====

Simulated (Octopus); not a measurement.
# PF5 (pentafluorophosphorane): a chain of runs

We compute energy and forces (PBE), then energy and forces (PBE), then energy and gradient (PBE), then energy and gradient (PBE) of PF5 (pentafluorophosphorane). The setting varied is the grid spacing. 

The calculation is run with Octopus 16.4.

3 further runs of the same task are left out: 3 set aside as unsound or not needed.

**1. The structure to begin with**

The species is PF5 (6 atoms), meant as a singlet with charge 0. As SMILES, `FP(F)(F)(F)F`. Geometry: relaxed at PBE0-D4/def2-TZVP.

====

Every line above should be transcribed exactly.

Simulated (Octopus); not a measurement.
# PF5 (pentafluorophosphorane): a chain of runs

We compute energy and forces (PBE), then energy and forces (PBE), then energy and gradient (PBE), then energy and gradient (PBE) of PF5 (pentafluorophosphorane). The setting varied is the grid spacing. 

The calculation is run with Octopus 16.4.

3 further runs of the same task are left out: 3 set aside as unsound or not needed.

**1. The structure to begin with**

The species is PF5 (6 atoms), meant as a singlet with charge 0. As SMILES, `FP(F)(F)(F)F`. Geometry: relaxed at PBE0-D4/def2-TZVP.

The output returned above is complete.